Start of Recorded data
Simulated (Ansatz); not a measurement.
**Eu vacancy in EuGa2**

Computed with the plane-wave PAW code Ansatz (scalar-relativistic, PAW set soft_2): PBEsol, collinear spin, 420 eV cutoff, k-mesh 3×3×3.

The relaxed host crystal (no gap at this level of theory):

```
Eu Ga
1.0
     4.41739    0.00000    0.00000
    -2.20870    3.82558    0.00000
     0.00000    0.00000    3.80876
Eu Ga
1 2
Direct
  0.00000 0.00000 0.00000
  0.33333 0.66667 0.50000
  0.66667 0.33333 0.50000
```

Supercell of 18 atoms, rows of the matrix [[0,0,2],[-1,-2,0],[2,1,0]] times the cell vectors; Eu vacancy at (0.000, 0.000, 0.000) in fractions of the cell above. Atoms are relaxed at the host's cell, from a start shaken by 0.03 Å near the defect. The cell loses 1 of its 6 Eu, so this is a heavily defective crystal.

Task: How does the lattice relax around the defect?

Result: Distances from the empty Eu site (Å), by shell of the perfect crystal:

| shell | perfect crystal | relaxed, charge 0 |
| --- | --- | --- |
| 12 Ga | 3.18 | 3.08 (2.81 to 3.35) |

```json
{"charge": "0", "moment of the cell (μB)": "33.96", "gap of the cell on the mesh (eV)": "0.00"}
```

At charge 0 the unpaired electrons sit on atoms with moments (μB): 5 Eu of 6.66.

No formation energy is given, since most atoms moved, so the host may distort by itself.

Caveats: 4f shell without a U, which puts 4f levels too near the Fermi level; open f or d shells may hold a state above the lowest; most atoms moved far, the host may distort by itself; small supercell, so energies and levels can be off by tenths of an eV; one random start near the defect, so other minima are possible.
End of Recorded data

Action item -> Set down each line of the material verbatim, from the first line through the line that contains "No formation energy".

Answer section ->
Simulated (Ansatz); not a measurement.
**Eu vacancy in EuGa2**

Computed with the plane-wave PAW code Ansatz (scalar-relativistic, PAW set soft_2): PBEsol, collinear spin, 420 eV cutoff, k-mesh 3×3×3.

The relaxed host crystal (no gap at this level of theory):

```
Eu Ga
1.0
     4.41739    0.00000    0.00000
    -2.20870    3.82558    0.00000
     0.00000    0.00000    3.80876
Eu Ga
1 2
Direct
  0.00000 0.00000 0.00000
  0.33333 0.66667 0.50000
  0.66667 0.33333 0.50000
```

Supercell of 18 atoms, rows of the matrix [[0,0,2],[-1,-2,0],[2,1,0]] times the cell vectors; Eu vacancy at (0.000, 0.000, 0.000) in fractions of the cell above. Atoms are relaxed at the host's cell, from a start shaken by 0.03 Å near the defect. The cell loses 1 of its 6 Eu, so this is a heavily defective crystal.

Task: How does the lattice relax around the defect?

Result: Distances from the empty Eu site (Å), by shell of the perfect crystal:

| shell | perfect crystal | relaxed, charge 0 |
| --- | --- | --- |
| 12 Ga | 3.18 | 3.08 (2.81 to 3.35) |

```json
{"charge": "0", "moment of the cell (μB)": "33.96", "gap of the cell on the mesh (eV)": "0.00"}
```

At charge 0 the unpaired electrons sit on atoms with moments (μB): 5 Eu of 6.66.

No formation energy is given, since most atoms moved, so the host may distort by itself.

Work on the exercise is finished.